**ASSIGNMENT**
Nothing in the records may change. Print them all again.

**PROVIDED DATA**
BEGIN

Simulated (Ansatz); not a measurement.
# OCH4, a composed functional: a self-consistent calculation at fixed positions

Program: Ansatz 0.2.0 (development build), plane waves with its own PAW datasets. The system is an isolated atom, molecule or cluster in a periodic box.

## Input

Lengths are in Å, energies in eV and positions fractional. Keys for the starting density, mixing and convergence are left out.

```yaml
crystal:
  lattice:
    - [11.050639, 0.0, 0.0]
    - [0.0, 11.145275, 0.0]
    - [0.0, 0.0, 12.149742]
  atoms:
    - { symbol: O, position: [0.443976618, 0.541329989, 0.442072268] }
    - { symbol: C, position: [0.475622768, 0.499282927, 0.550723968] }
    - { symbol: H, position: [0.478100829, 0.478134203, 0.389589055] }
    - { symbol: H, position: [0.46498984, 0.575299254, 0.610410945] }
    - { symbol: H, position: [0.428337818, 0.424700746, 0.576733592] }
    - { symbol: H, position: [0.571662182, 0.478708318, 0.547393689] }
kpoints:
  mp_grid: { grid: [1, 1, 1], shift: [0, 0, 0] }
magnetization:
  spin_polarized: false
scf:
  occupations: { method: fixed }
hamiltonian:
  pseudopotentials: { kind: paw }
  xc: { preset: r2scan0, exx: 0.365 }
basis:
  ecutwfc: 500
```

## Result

END

**EXERCISE ANSWER**
Simulated (Ansatz); not a measurement.
# OCH4, a composed functional: a self-consistent calculation at fixed positions

Program: Ansatz 0.2.0 (development build), plane waves with its own PAW datasets. The system is an isolated atom, molecule or cluster in a periodic box.

## Input

Lengths are in Å, energies in eV and positions fractional. Keys for the starting density, mixing and convergence are left out.

```yaml
crystal:
  lattice:
    - [11.050639, 0.0, 0.0]
    - [0.0, 11.145275, 0.0]
    - [0.0, 0.0, 12.149742]
  atoms:
    - { symbol: O, position: [0.443976618, 0.541329989, 0.442072268] }
    - { symbol: C, position: [0.475622768, 0.499282927, 0.550723968] }
    - { symbol: H, position: [0.478100829, 0.478134203, 0.389589055] }
    - { symbol: H, position: [0.46498984, 0.575299254, 0.610410945] }
    - { symbol: H, position: [0.428337818, 0.424700746, 0.576733592] }
    - { symbol: H, position: [0.571662182, 0.478708318, 0.547393689] }
kpoints:
  mp_grid: { grid: [1, 1, 1], shift: [0, 0, 0] }
magnetization:
  spin_polarized: false
scf:
  occupations: { method: fixed }
hamiltonian:
  pseudopotentials: { kind: paw }
  xc: { preset: r2scan0, exx: 0.365 }
basis:
  ecutwfc: 500
```

## Result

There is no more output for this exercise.